PROVIDED RECORDS
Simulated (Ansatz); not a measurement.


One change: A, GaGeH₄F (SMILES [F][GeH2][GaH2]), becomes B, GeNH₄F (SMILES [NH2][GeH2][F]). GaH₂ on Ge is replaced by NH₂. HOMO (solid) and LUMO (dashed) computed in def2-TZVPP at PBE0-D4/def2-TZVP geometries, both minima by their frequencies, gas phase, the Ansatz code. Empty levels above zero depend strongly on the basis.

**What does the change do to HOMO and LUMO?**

REQUIRED ACTION
Print the records above once again, exactly as written.

RESPONSE BOX
Simulated (Ansatz); not a measurement.


One change: A, GaGeH₄F (SMILES [F][GeH2][GaH2]), becomes B, GeNH₄F (SMILES [NH2][GeH2][F]). GaH₂ on Ge is replaced by NH₂. HOMO (solid) and LUMO (dashed) computed in def2-TZVPP at PBE0-D4/def2-TZVP geometries, both minima by their frequencies, gas phase, the Ansatz code. Empty levels above zero depend strongly on the basis.

**What does the change do to HOMO and LUMO?**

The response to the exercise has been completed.